▶ **Dataset excerpts**:
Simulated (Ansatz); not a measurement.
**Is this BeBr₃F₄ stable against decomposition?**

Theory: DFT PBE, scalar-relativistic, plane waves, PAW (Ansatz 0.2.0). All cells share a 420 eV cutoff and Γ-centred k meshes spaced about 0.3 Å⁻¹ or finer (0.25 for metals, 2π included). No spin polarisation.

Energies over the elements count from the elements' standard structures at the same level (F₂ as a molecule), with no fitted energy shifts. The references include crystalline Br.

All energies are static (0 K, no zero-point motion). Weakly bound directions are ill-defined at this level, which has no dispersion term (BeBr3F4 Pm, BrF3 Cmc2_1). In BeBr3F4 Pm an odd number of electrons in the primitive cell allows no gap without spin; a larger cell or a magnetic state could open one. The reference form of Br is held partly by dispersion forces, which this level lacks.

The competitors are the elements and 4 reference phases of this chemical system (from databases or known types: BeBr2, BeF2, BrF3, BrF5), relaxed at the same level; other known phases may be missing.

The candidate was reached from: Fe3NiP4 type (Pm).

▶ **Work item**:
Retype every line of the data above exactly.

▶ **Solution**:
Simulated (Ansatz); not a measurement.
**Is this BeBr₃F₄ stable against decomposition?**

Theory: DFT PBE, scalar-relativistic, plane waves, PAW (Ansatz 0.2.0). All cells share a 420 eV cutoff and Γ-centred k meshes spaced about 0.3 Å⁻¹ or finer (0.25 for metals, 2π included). No spin polarisation.

Energies over the elements count from the elements' standard structures at the same level (F₂ as a molecule), with no fitted energy shifts. The references include crystalline Br.

All energies are static (0 K, no zero-point motion). Weakly bound directions are ill-defined at this level, which has no dispersion term (BeBr3F4 Pm, BrF3 Cmc2_1). In BeBr3F4 Pm an odd number of electrons in the primitive cell allows no gap without spin; a larger cell or a magnetic state could open one. The reference form of Br is held partly by dispersion forces, which this level lacks.

The competitors are the elements and 4 reference phases of this chemical system (from databases or known types: BeBr2, BeF2, BrF3, BrF5), relaxed at the same level; other known phases may be missing.

The candidate was reached from: Fe3NiP4 type (Pm).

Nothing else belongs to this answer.